**Source material**
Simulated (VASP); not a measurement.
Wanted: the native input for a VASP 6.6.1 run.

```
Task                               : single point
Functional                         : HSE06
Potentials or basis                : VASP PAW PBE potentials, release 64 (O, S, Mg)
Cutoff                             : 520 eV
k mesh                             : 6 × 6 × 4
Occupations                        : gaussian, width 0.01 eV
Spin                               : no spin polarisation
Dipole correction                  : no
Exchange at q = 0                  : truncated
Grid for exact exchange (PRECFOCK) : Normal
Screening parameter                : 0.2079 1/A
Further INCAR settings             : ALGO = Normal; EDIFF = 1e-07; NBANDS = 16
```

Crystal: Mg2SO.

**Assignment**
All of the material above should be set down again, unaltered.

**Answer box**
Simulated (VASP); not a measurement.
Wanted: the native input for a VASP 6.6.1 run.

```
Task                               : single point
Functional                         : HSE06
Potentials or basis                : VASP PAW PBE potentials, release 64 (O, S, Mg)
Cutoff                             : 520 eV
k mesh                             : 6 × 6 × 4
Occupations                        : gaussian, width 0.01 eV
Spin                               : no spin polarisation
Dipole correction                  : no
Exchange at q = 0                  : truncated
Grid for exact exchange (PRECFOCK) : Normal
Screening parameter                : 0.2079 1/A
Further INCAR settings             : ALGO = Normal; EDIFF = 1e-07; NBANDS = 16
```

Crystal: Mg2SO.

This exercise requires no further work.